*-*-*

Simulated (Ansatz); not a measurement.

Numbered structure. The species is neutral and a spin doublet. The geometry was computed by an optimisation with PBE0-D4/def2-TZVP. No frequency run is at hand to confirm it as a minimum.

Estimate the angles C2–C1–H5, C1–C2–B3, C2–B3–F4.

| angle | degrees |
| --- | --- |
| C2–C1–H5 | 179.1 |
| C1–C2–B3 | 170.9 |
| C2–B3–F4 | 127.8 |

*-*-*

TASK ITEM:
Scan the entries above for the line containing "Numbered structure. The", and copy it and all lines after it exactly, down to and including the line containing "C1–C2–B3 | 170.9 |".

PROBLEM SOLUTION:
Numbered structure. The species is neutral and a spin doublet. The geometry was computed by an optimisation with PBE0-D4/def2-TZVP. No frequency run is at hand to confirm it as a minimum.

Estimate the angles C2–C1–H5, C1–C2–B3, C2–B3–F4.

| angle | degrees |
| --- | --- |
| C2–C1–H5 | 179.1 |
| C1–C2–B3 | 170.9 |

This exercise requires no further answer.